#### Activity
Set down, character for character, everything in the records below from the line holding "## 1. The molecule" down to the line holding "## 2. The energy at AM1", and no other line.

======

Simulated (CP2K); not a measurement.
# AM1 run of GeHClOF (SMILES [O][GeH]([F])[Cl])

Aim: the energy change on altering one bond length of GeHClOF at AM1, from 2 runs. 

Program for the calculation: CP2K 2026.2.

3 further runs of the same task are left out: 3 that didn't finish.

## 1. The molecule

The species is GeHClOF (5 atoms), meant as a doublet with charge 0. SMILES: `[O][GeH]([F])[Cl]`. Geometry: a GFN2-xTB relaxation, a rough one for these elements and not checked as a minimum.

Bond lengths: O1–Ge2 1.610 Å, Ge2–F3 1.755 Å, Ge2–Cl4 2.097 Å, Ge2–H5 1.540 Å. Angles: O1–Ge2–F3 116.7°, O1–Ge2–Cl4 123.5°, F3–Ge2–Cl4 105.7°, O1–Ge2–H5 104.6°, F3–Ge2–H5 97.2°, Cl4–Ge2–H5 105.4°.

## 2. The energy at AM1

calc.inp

======

#### Task response
## 1. The molecule

The species is GeHClOF (5 atoms), meant as a doublet with charge 0. SMILES: `[O][GeH]([F])[Cl]`. Geometry: a GFN2-xTB relaxation, a rough one for these elements and not checked as a minimum.

Bond lengths: O1–Ge2 1.610 Å, Ge2–F3 1.755 Å, Ge2–Cl4 2.097 Å, Ge2–H5 1.540 Å. Angles: O1–Ge2–F3 116.7°, O1–Ge2–Cl4 123.5°, F3–Ge2–Cl4 105.7°, O1–Ge2–H5 104.6°, F3–Ge2–H5 97.2°, Cl4–Ge2–H5 105.4°.

## 2. The energy at AM1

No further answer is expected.